Work request —
Please output the section of the listing below that opens with the line containing "The structure of" and closes with the line containing "Pressure | 3.7 GPa |", exactly and with nothing else.

######

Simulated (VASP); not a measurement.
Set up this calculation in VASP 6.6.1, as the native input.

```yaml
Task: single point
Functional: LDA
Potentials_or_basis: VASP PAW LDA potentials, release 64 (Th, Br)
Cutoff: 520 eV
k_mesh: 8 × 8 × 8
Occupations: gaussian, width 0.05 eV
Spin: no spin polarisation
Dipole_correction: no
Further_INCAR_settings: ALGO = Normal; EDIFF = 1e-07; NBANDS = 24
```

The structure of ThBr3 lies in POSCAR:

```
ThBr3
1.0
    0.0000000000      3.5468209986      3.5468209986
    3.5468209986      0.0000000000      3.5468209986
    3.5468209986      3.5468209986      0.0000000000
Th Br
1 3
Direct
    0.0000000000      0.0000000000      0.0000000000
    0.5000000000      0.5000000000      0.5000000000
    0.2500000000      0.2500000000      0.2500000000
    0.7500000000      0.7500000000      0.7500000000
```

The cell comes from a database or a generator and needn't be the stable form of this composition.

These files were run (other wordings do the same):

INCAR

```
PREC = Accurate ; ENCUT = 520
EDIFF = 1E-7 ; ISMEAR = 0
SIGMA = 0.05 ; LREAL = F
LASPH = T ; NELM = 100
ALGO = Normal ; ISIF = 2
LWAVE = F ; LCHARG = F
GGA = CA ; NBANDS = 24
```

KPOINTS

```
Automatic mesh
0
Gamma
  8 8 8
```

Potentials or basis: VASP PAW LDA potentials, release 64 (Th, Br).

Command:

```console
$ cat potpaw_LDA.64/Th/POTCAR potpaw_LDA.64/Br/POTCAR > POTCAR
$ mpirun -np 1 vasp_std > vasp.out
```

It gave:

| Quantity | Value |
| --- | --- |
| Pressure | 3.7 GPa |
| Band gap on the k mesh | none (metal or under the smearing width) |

######

Exercise solution —
The structure of ThBr3 lies in POSCAR:

```
ThBr3
1.0
    0.0000000000      3.5468209986      3.5468209986
    3.5468209986      0.0000000000      3.5468209986
    3.5468209986      3.5468209986      0.0000000000
Th Br
1 3
Direct
    0.0000000000      0.0000000000      0.0000000000
    0.5000000000      0.5000000000      0.5000000000
    0.2500000000      0.2500000000      0.2500000000
    0.7500000000      0.7500000000      0.7500000000
```

The cell comes from a database or a generator and needn't be the stable form of this composition.

These files were run (other wordings do the same):

INCAR

```
PREC = Accurate ; ENCUT = 520
EDIFF = 1E-7 ; ISMEAR = 0
SIGMA = 0.05 ; LREAL = F
LASPH = T ; NELM = 100
ALGO = Normal ; ISIF = 2
LWAVE = F ; LCHARG = F
GGA = CA ; NBANDS = 24
```

KPOINTS

```
Automatic mesh
0
Gamma
  8 8 8
```

Potentials or basis: VASP PAW LDA potentials, release 64 (Th, Br).

Command:

```console
$ cat potpaw_LDA.64/Th/POTCAR potpaw_LDA.64/Br/POTCAR > POTCAR
$ mpirun -np 1 vasp_std > vasp.out
```

It gave:

| Quantity | Value |
| --- | --- |
| Pressure | 3.7 GPa |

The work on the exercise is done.